▸ **Required action**
Reprint all entries without any alteration.

▸ **Extracted information**
'''

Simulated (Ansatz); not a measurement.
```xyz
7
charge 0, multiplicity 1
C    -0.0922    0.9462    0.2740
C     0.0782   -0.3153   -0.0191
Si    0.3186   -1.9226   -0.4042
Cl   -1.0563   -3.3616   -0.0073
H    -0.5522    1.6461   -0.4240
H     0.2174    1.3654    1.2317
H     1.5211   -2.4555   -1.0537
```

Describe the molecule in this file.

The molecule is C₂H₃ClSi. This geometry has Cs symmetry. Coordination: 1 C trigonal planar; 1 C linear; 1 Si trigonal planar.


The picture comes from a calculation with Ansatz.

'''

▸ **Exercise output**
Simulated (Ansatz); not a measurement.
```xyz
7
charge 0, multiplicity 1
C    -0.0922    0.9462    0.2740
C     0.0782   -0.3153   -0.0191
Si    0.3186   -1.9226   -0.4042
Cl   -1.0563   -3.3616   -0.0073
H    -0.5522    1.6461   -0.4240
H     0.2174    1.3654    1.2317
H     1.5211   -2.4555   -1.0537
```

Describe the molecule in this file.

The molecule is C₂H₃ClSi. This geometry has Cs symmetry. Coordination: 1 C trigonal planar; 1 C linear; 1 Si trigonal planar.


The picture comes from a calculation with Ansatz.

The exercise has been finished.